[Action item] Repeat the lines of the data exactly, from the first one through the one that contains "Answer: A. Its".

** Opening Recorded information block **

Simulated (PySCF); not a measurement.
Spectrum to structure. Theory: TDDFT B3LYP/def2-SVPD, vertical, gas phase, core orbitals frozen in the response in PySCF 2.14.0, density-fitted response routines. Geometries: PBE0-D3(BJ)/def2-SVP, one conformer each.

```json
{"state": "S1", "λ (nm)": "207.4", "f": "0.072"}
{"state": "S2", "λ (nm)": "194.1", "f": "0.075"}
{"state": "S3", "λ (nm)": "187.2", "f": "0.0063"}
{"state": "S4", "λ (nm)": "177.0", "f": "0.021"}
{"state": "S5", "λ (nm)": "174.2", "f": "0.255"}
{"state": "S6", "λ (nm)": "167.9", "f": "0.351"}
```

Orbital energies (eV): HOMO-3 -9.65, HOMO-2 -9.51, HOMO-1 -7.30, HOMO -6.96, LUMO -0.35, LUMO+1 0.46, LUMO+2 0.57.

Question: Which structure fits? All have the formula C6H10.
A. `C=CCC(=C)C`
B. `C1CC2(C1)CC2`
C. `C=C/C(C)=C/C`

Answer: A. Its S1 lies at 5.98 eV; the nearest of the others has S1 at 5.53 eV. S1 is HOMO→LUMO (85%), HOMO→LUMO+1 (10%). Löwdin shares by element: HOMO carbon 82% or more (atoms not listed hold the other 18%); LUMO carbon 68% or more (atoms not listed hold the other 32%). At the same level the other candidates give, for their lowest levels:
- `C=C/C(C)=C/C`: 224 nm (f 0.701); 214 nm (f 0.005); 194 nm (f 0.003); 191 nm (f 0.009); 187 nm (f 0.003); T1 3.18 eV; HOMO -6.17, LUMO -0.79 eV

** Closing Recorded information block **

[Task response]
Simulated (PySCF); not a measurement.
Spectrum to structure. Theory: TDDFT B3LYP/def2-SVPD, vertical, gas phase, core orbitals frozen in the response in PySCF 2.14.0, density-fitted response routines. Geometries: PBE0-D3(BJ)/def2-SVP, one conformer each.

```json
{"state": "S1", "λ (nm)": "207.4", "f": "0.072"}
{"state": "S2", "λ (nm)": "194.1", "f": "0.075"}
{"state": "S3", "λ (nm)": "187.2", "f": "0.0063"}
{"state": "S4", "λ (nm)": "177.0", "f": "0.021"}
{"state": "S5", "λ (nm)": "174.2", "f": "0.255"}
{"state": "S6", "λ (nm)": "167.9", "f": "0.351"}
```

Orbital energies (eV): HOMO-3 -9.65, HOMO-2 -9.51, HOMO-1 -7.30, HOMO -6.96, LUMO -0.35, LUMO+1 0.46, LUMO+2 0.57.

Question: Which structure fits? All have the formula C6H10.
A. `C=CCC(=C)C`
B. `C1CC2(C1)CC2`
C. `C=C/C(C)=C/C`

Answer: A. Its S1 lies at 5.98 eV; the nearest of the others has S1 at 5.53 eV. S1 is HOMO→LUMO (85%), HOMO→LUMO+1 (10%). Löwdin shares by element: HOMO carbon 82% or more (atoms not listed hold the other 18%); LUMO carbon 68% or more (atoms not listed hold the other 32%). At the same level the other candidates give, for their lowest levels:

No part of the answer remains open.